****************************************

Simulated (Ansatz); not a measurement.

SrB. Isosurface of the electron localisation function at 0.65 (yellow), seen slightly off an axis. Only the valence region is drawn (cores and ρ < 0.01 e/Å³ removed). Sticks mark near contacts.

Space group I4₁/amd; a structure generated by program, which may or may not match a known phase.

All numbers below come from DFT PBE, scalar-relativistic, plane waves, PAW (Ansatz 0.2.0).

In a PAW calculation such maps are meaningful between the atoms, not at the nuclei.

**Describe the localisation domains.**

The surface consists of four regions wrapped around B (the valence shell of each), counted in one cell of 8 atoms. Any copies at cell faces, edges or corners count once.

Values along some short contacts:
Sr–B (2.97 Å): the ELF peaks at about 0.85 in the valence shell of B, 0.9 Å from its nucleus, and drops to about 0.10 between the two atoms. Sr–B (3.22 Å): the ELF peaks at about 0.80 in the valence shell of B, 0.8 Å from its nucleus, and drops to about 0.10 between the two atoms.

****************************************

=== BRIEF ===
Every line from the start of the listing through the line with "Values along some" should be reproduced exactly, and no other line.

=== TASK OUTPUT ===
Simulated (Ansatz); not a measurement.

SrB. Isosurface of the electron localisation function at 0.65 (yellow), seen slightly off an axis. Only the valence region is drawn (cores and ρ < 0.01 e/Å³ removed). Sticks mark near contacts.

Space group I4₁/amd; a structure generated by program, which may or may not match a known phase.

All numbers below come from DFT PBE, scalar-relativistic, plane waves, PAW (Ansatz 0.2.0).

In a PAW calculation such maps are meaningful between the atoms, not at the nuclei.

**Describe the localisation domains.**

The surface consists of four regions wrapped around B (the valence shell of each), counted in one cell of 8 atoms. Any copies at cell faces, edges or corners count once.

Values along some short contacts:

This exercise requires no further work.